→ Exercise:
This exercise needs all of the entries set down again, exactly as they read.

########

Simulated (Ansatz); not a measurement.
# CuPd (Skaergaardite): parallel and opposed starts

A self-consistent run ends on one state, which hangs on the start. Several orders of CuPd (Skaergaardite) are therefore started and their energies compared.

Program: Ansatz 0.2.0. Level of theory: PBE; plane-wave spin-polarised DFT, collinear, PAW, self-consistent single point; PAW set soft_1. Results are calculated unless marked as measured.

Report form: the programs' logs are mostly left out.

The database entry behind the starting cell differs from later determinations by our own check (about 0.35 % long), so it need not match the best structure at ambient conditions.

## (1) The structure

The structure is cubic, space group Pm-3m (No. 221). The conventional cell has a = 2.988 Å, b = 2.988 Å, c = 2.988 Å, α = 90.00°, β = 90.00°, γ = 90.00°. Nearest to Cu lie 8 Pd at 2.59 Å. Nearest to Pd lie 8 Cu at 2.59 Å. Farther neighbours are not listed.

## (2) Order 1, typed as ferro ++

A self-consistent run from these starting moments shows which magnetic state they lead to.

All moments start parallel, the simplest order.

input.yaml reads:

########

→ Task solution:
Simulated (Ansatz); not a measurement.
# CuPd (Skaergaardite): parallel and opposed starts

A self-consistent run ends on one state, which hangs on the start. Several orders of CuPd (Skaergaardite) are therefore started and their energies compared.

Program: Ansatz 0.2.0. Level of theory: PBE; plane-wave spin-polarised DFT, collinear, PAW, self-consistent single point; PAW set soft_1. Results are calculated unless marked as measured.

Report form: the programs' logs are mostly left out.

The database entry behind the starting cell differs from later determinations by our own check (about 0.35 % long), so it need not match the best structure at ambient conditions.

## (1) The structure

The structure is cubic, space group Pm-3m (No. 221). The conventional cell has a = 2.988 Å, b = 2.988 Å, c = 2.988 Å, α = 90.00°, β = 90.00°, γ = 90.00°. Nearest to Cu lie 8 Pd at 2.59 Å. Nearest to Pd lie 8 Cu at 2.59 Å. Farther neighbours are not listed.

## (2) Order 1, typed as ferro ++

A self-consistent run from these starting moments shows which magnetic state they lead to.

All moments start parallel, the simplest order.

input.yaml reads:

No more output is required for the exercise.